[DATA SHOWN]:
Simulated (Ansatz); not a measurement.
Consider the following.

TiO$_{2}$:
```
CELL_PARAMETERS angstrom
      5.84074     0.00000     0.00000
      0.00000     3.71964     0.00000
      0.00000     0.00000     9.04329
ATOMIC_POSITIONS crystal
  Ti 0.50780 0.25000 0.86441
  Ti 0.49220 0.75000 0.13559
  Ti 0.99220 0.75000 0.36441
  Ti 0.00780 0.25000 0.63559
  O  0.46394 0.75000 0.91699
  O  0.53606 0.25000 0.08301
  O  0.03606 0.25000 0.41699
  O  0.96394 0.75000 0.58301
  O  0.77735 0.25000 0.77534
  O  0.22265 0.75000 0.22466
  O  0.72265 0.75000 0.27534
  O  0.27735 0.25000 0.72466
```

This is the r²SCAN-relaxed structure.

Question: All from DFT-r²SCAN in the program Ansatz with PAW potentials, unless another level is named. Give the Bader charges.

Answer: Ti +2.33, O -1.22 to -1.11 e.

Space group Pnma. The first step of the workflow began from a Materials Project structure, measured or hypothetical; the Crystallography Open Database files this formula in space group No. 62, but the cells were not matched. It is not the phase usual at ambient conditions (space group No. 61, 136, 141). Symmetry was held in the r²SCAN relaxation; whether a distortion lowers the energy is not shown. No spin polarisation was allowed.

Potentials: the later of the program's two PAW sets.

[TASK ITEM]: In the records above, find the line with "Question: All from"; write out exactly that line and each one after it, stopping after the line with "Answer: Ti +2.33, O -1.22 to -1.11 e.".

[WRITTEN ANSWER]:
Question: All from DFT-r²SCAN in the program Ansatz with PAW potentials, unless another level is named. Give the Bader charges.

Answer: Ti +2.33, O -1.22 to -1.11 e.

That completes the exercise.